(Supplied data)
[Start of section]

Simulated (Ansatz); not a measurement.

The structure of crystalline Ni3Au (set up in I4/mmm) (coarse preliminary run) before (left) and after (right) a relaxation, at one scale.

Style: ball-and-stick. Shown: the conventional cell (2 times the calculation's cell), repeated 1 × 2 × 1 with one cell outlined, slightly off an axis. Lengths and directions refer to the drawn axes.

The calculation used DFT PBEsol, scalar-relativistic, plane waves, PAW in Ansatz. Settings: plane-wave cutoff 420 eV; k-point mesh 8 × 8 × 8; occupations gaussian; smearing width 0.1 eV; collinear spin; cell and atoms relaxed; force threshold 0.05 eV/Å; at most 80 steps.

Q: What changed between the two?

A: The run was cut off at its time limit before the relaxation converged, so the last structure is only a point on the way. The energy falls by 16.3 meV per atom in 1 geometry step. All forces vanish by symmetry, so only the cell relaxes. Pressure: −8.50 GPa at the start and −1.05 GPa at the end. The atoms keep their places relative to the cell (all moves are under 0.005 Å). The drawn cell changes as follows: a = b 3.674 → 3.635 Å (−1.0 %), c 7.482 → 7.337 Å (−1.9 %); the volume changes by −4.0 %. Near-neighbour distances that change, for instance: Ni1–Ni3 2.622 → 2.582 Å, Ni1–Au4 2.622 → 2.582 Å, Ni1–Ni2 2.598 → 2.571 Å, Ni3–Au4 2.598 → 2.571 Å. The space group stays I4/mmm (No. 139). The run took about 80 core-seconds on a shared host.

[End of section]

In the listing above, find the line with "The structure of" and the line with "Q: What changed between the two?", then print exactly those two lines and every line between them, and nothing more.

(Exercise response)
The structure of crystalline Ni3Au (set up in I4/mmm) (coarse preliminary run) before (left) and after (right) a relaxation, at one scale.

Style: ball-and-stick. Shown: the conventional cell (2 times the calculation's cell), repeated 1 × 2 × 1 with one cell outlined, slightly off an axis. Lengths and directions refer to the drawn axes.

The calculation used DFT PBEsol, scalar-relativistic, plane waves, PAW in Ansatz. Settings: plane-wave cutoff 420 eV; k-point mesh 8 × 8 × 8; occupations gaussian; smearing width 0.1 eV; collinear spin; cell and atoms relaxed; force threshold 0.05 eV/Å; at most 80 steps.

Q: What changed between the two?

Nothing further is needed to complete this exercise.